Work task » Give back every record below, character for character.

+--

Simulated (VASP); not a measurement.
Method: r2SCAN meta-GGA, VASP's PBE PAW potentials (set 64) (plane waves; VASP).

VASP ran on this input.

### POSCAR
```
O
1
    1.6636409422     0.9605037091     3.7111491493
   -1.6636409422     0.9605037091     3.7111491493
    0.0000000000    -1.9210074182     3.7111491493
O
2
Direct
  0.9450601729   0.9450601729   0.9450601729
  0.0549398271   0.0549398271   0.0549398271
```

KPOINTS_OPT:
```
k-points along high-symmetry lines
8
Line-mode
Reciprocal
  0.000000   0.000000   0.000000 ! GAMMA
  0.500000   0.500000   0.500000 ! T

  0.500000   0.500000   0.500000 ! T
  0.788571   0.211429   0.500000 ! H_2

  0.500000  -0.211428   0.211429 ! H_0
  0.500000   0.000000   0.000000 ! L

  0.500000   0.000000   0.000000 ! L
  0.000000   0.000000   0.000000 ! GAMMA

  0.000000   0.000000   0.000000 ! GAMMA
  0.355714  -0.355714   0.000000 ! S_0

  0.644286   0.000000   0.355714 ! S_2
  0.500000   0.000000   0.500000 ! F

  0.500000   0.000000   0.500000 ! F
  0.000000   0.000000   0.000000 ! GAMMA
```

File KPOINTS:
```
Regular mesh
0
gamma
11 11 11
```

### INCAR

+--

Answer box »
Simulated (VASP); not a measurement.
Method: r2SCAN meta-GGA, VASP's PBE PAW potentials (set 64) (plane waves; VASP).

VASP ran on this input.

### POSCAR
```
O
1
    1.6636409422     0.9605037091     3.7111491493
   -1.6636409422     0.9605037091     3.7111491493
    0.0000000000    -1.9210074182     3.7111491493
O
2
Direct
  0.9450601729   0.9450601729   0.9450601729
  0.0549398271   0.0549398271   0.0549398271
```

KPOINTS_OPT:
```
k-points along high-symmetry lines
8
Line-mode
Reciprocal
  0.000000   0.000000   0.000000 ! GAMMA
  0.500000   0.500000   0.500000 ! T

  0.500000   0.500000   0.500000 ! T
  0.788571   0.211429   0.500000 ! H_2

  0.500000  -0.211428   0.211429 ! H_0
  0.500000   0.000000   0.000000 ! L

  0.500000   0.000000   0.000000 ! L
  0.000000   0.000000   0.000000 ! GAMMA

  0.000000   0.000000   0.000000 ! GAMMA
  0.355714  -0.355714   0.000000 ! S_0

  0.644286   0.000000   0.355714 ! S_2
  0.500000   0.000000   0.500000 ! F

  0.500000   0.000000   0.500000 ! F
  0.000000   0.000000   0.000000 ! GAMMA
```

File KPOINTS:
```
Regular mesh
0
gamma
11 11 11
```

### INCAR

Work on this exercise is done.